── DATA SHOWN ──

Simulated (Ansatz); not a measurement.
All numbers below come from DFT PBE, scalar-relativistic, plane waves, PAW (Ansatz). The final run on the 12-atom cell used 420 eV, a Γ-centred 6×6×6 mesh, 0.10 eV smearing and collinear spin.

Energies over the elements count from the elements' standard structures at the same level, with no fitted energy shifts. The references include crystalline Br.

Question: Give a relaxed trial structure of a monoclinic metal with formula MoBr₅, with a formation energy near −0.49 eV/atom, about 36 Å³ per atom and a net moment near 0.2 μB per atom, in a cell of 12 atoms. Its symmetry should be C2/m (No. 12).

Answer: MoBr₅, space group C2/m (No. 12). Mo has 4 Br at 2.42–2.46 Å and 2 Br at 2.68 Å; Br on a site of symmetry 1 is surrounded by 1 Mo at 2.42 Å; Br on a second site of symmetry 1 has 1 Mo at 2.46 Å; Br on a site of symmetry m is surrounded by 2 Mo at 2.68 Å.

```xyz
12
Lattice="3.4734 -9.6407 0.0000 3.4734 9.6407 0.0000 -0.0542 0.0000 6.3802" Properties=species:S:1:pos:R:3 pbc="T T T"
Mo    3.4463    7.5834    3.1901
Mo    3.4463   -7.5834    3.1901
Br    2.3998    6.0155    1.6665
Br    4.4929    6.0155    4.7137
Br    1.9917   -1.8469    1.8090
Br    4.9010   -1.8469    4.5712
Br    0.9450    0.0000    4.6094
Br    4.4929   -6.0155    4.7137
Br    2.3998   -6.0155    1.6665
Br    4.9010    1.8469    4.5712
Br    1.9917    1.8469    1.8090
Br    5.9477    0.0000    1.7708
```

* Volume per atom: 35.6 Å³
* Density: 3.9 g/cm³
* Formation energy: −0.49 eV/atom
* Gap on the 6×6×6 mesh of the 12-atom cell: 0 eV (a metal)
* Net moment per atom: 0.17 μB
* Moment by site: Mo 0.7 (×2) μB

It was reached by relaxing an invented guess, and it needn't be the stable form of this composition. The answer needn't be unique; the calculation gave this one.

───

ACTIVITY
Scan the entries above for the line containing "eV (a metal)", and copy it and all lines after it exactly, down to and including the line containing "0.7 (×2) μB".

WRITTEN ANSWER
* Gap on the 6×6×6 mesh of the 12-atom cell: 0 eV (a metal)
* Net moment per atom: 0.17 μB
* Moment by site: Mo 0.7 (×2) μB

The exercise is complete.